Work item
Repeat, exactly as written, the lines of the records below from the first through the line with "0.00 | 2.90 |", but none past it.

Dataset extract
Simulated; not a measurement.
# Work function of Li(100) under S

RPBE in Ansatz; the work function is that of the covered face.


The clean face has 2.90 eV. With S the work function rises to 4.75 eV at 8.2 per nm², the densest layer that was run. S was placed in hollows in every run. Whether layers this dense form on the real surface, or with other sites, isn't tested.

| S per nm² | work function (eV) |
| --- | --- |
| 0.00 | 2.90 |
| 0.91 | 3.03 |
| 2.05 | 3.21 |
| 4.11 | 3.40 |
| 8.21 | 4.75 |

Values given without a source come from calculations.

Reply
Simulated; not a measurement.
# Work function of Li(100) under S

RPBE in Ansatz; the work function is that of the covered face.


The clean face has 2.90 eV. With S the work function rises to 4.75 eV at 8.2 per nm², the densest layer that was run. S was placed in hollows in every run. Whether layers this dense form on the real surface, or with other sites, isn't tested.

| S per nm² | work function (eV) |
| --- | --- |
| 0.00 | 2.90 |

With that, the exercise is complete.